» Data shown:
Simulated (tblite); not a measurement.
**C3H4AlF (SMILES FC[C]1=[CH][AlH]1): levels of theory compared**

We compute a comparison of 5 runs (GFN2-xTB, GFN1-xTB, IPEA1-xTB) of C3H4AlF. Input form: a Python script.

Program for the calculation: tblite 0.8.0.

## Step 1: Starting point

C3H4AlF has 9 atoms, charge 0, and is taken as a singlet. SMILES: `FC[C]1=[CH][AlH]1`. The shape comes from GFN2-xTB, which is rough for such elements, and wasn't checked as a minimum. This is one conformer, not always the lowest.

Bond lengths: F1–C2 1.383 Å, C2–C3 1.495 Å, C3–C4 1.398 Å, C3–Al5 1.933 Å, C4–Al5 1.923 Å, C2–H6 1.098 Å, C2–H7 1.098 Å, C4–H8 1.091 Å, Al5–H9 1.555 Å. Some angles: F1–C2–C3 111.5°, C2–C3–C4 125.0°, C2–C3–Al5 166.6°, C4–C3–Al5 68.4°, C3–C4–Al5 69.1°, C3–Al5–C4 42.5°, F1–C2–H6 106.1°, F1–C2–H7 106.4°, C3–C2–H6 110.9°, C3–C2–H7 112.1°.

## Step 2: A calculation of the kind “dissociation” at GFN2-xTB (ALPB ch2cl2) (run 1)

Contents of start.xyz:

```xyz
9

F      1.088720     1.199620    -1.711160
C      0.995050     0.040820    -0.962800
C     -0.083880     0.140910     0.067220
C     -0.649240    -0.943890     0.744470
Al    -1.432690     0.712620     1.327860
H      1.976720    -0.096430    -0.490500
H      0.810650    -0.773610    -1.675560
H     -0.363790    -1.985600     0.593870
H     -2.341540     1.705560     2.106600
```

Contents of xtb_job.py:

» Activity: Beginning with the very first line of the records above, please retype each line through the one that has "## Step 1: Starting point", and add nothing.

» Response area:
Simulated (tblite); not a measurement.
**C3H4AlF (SMILES FC[C]1=[CH][AlH]1): levels of theory compared**

We compute a comparison of 5 runs (GFN2-xTB, GFN1-xTB, IPEA1-xTB) of C3H4AlF. Input form: a Python script.

Program for the calculation: tblite 0.8.0.

## Step 1: Starting point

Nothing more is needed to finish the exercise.